'''

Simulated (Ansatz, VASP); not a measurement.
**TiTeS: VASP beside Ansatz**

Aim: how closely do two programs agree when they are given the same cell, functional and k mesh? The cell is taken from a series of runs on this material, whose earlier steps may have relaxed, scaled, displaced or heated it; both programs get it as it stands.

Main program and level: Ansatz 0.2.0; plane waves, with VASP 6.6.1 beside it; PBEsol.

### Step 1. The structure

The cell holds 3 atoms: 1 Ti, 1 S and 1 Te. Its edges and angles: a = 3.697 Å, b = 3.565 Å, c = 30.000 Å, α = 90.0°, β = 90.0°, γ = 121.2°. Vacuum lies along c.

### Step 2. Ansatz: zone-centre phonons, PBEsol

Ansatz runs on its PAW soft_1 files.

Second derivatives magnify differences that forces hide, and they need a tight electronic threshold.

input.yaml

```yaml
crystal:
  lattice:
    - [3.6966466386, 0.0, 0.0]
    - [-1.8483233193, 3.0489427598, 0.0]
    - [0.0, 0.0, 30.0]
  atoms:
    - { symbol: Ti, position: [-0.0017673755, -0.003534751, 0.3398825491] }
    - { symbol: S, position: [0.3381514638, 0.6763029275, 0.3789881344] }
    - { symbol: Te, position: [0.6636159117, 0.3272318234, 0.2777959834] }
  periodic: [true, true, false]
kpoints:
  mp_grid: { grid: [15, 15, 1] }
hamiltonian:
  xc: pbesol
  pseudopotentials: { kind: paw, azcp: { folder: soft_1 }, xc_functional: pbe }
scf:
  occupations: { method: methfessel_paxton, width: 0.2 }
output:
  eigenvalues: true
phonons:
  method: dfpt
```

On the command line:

'''

The output must consist solely of the lines from the first line of the records through the line containing "### Step 1. The structure", reproduced exactly.

Simulated (Ansatz, VASP); not a measurement.
**TiTeS: VASP beside Ansatz**

Aim: how closely do two programs agree when they are given the same cell, functional and k mesh? The cell is taken from a series of runs on this material, whose earlier steps may have relaxed, scaled, displaced or heated it; both programs get it as it stands.

Main program and level: Ansatz 0.2.0; plane waves, with VASP 6.6.1 beside it; PBEsol.

### Step 1. The structure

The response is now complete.